□ □ □ □ □
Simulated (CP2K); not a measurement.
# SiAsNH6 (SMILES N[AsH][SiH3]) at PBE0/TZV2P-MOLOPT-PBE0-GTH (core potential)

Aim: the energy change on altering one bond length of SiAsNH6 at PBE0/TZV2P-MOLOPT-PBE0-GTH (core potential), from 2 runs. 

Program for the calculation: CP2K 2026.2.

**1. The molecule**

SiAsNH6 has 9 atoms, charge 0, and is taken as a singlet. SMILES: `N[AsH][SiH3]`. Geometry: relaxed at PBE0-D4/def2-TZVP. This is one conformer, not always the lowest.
□ □ □ □ □

* [Assigned task]
Please retype the data exactly as it stands, from its first line down to the line that contains "Aim: the energy", then stop.

* [Response area]
Simulated (CP2K); not a measurement.
# SiAsNH6 (SMILES N[AsH][SiH3]) at PBE0/TZV2P-MOLOPT-PBE0-GTH (core potential)

Aim: the energy change on altering one bond length of SiAsNH6 at PBE0/TZV2P-MOLOPT-PBE0-GTH (core potential), from 2 runs. 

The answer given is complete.